++++++++++

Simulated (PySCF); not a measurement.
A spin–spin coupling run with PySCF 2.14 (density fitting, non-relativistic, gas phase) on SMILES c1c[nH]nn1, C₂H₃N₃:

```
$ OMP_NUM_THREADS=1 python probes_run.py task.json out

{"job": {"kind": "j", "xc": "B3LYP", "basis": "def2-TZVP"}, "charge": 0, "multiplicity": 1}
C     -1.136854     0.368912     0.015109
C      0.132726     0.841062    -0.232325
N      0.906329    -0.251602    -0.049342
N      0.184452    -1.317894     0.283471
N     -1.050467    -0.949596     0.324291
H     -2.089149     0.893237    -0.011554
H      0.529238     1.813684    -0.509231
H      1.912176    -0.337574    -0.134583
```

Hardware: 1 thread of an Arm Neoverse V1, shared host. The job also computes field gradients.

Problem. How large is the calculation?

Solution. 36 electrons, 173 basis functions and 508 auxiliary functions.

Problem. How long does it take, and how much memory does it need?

++++++++++

## Work order
A word-for-word restatement of the data above is required.

## Answer area
Simulated (PySCF); not a measurement.
A spin–spin coupling run with PySCF 2.14 (density fitting, non-relativistic, gas phase) on SMILES c1c[nH]nn1, C₂H₃N₃:

```
$ OMP_NUM_THREADS=1 python probes_run.py task.json out

{"job": {"kind": "j", "xc": "B3LYP", "basis": "def2-TZVP"}, "charge": 0, "multiplicity": 1}
C     -1.136854     0.368912     0.015109
C      0.132726     0.841062    -0.232325
N      0.906329    -0.251602    -0.049342
N      0.184452    -1.317894     0.283471
N     -1.050467    -0.949596     0.324291
H     -2.089149     0.893237    -0.011554
H      0.529238     1.813684    -0.509231
H      1.912176    -0.337574    -0.134583
```

Hardware: 1 thread of an Arm Neoverse V1, shared host. The job also computes field gradients.

Problem. How large is the calculation?

Solution. 36 electrons, 173 basis functions and 508 auxiliary functions.

Problem. How long does it take, and how much memory does it need?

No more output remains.